• **Work request**: In the listing below, write out exactly each line from the first through the one containing "(a) pressure 60 GPa (0.772), (b)".

• **Entries supplied**:
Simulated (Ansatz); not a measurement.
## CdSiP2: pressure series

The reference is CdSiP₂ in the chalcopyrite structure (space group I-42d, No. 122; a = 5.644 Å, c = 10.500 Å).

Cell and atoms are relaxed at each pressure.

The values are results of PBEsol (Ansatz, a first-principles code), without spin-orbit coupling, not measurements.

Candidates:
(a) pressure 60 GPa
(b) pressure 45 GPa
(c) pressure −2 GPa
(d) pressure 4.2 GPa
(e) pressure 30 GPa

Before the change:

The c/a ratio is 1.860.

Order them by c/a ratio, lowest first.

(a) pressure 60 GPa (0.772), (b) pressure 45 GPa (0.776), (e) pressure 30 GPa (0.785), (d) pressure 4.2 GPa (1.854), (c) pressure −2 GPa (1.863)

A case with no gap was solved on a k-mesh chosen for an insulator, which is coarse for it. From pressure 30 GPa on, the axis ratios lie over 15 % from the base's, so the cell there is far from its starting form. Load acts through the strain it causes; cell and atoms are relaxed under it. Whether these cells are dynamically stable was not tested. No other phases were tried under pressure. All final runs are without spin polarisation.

• **Task solution**:
Simulated (Ansatz); not a measurement.
## CdSiP2: pressure series

The reference is CdSiP₂ in the chalcopyrite structure (space group I-42d, No. 122; a = 5.644 Å, c = 10.500 Å).

Cell and atoms are relaxed at each pressure.

The values are results of PBEsol (Ansatz, a first-principles code), without spin-orbit coupling, not measurements.

Candidates:
(a) pressure 60 GPa
(b) pressure 45 GPa
(c) pressure −2 GPa
(d) pressure 4.2 GPa
(e) pressure 30 GPa

Before the change:

The c/a ratio is 1.860.

Order them by c/a ratio, lowest first.

(a) pressure 60 GPa (0.772), (b) pressure 45 GPa (0.776), (e) pressure 30 GPa (0.785), (d) pressure 4.2 GPa (1.854), (c) pressure −2 GPa (1.863)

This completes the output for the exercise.